Work item - Would you quote the material below from its first line through the line containing "The cell holds", exactly and with both ends included?

Supplied material -
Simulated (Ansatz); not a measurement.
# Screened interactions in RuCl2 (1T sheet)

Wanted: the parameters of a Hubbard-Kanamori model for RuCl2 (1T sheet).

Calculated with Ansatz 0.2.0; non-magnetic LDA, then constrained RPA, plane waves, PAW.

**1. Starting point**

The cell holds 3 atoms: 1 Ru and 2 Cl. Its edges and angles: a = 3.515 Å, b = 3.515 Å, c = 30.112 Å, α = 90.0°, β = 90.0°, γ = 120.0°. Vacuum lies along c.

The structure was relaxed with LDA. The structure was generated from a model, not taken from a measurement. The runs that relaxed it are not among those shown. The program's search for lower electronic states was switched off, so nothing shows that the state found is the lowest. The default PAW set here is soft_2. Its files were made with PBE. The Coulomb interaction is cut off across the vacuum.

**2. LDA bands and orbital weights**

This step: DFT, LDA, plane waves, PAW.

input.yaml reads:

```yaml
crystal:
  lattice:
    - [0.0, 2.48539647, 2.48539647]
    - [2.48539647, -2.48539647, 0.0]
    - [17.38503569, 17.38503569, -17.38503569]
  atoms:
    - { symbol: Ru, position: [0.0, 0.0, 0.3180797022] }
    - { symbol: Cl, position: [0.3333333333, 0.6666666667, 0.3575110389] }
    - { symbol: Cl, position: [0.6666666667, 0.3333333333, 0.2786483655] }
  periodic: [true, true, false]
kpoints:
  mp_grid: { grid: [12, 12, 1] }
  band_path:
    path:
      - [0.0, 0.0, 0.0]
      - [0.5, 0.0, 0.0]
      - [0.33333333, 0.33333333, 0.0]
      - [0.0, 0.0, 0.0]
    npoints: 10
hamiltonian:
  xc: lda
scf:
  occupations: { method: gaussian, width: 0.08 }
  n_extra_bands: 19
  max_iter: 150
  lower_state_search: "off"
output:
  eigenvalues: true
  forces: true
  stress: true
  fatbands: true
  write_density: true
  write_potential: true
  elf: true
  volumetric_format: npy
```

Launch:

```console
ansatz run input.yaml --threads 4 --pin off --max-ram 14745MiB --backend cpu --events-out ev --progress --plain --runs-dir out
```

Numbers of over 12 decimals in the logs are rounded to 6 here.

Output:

Answer area -
Simulated (Ansatz); not a measurement.
# Screened interactions in RuCl2 (1T sheet)

Wanted: the parameters of a Hubbard-Kanamori model for RuCl2 (1T sheet).

Calculated with Ansatz 0.2.0; non-magnetic LDA, then constrained RPA, plane waves, PAW.

**1. Starting point**

The cell holds 3 atoms: 1 Ru and 2 Cl. Its edges and angles: a = 3.515 Å, b = 3.515 Å, c = 30.112 Å, α = 90.0°, β = 90.0°, γ = 120.0°. Vacuum lies along c.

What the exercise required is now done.